**Assigned task**: Could you print every line from the first one of the records below through the line containing "The species is CH₃ClSi₂.", with both included and nothing else?

╭──
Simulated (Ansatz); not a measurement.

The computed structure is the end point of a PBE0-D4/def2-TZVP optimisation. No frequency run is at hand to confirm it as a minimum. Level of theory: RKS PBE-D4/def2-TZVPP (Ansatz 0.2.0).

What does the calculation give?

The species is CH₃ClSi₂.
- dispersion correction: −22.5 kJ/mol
╰──

**Problem solution**:
Simulated (Ansatz); not a measurement.

The computed structure is the end point of a PBE0-D4/def2-TZVP optimisation. No frequency run is at hand to confirm it as a minimum. Level of theory: RKS PBE-D4/def2-TZVPP (Ansatz 0.2.0).

What does the calculation give?

The species is CH₃ClSi₂.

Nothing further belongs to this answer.